**Work instruction**
Each record in the listing below is to be duplicated exactly.

**Data to examine**
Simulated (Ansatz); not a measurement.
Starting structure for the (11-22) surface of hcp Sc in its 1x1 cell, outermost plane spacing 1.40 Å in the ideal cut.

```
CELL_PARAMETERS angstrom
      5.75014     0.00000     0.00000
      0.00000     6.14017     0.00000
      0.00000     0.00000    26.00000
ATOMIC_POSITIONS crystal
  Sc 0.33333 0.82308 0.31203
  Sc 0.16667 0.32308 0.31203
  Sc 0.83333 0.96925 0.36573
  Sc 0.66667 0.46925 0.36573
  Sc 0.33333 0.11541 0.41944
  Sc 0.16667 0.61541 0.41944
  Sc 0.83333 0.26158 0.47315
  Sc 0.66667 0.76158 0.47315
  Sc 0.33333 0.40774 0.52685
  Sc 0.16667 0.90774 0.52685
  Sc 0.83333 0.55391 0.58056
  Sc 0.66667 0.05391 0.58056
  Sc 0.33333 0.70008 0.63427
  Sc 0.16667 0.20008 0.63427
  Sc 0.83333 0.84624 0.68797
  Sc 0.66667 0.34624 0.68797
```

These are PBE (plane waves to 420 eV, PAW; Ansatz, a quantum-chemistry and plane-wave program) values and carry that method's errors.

**Answer box**
Simulated (Ansatz); not a measurement.
Starting structure for the (11-22) surface of hcp Sc in its 1x1 cell, outermost plane spacing 1.40 Å in the ideal cut.

```
CELL_PARAMETERS angstrom
      5.75014     0.00000     0.00000
      0.00000     6.14017     0.00000
      0.00000     0.00000    26.00000
ATOMIC_POSITIONS crystal
  Sc 0.33333 0.82308 0.31203
  Sc 0.16667 0.32308 0.31203
  Sc 0.83333 0.96925 0.36573
  Sc 0.66667 0.46925 0.36573
  Sc 0.33333 0.11541 0.41944
  Sc 0.16667 0.61541 0.41944
  Sc 0.83333 0.26158 0.47315
  Sc 0.66667 0.76158 0.47315
  Sc 0.33333 0.40774 0.52685
  Sc 0.16667 0.90774 0.52685
  Sc 0.83333 0.55391 0.58056
  Sc 0.66667 0.05391 0.58056
  Sc 0.33333 0.70008 0.63427
  Sc 0.16667 0.20008 0.63427
  Sc 0.83333 0.84624 0.68797
  Sc 0.66667 0.34624 0.68797
```

These are PBE (plane waves to 420 eV, PAW; Ansatz, a quantum-chemistry and plane-wave program) values and carry that method's errors.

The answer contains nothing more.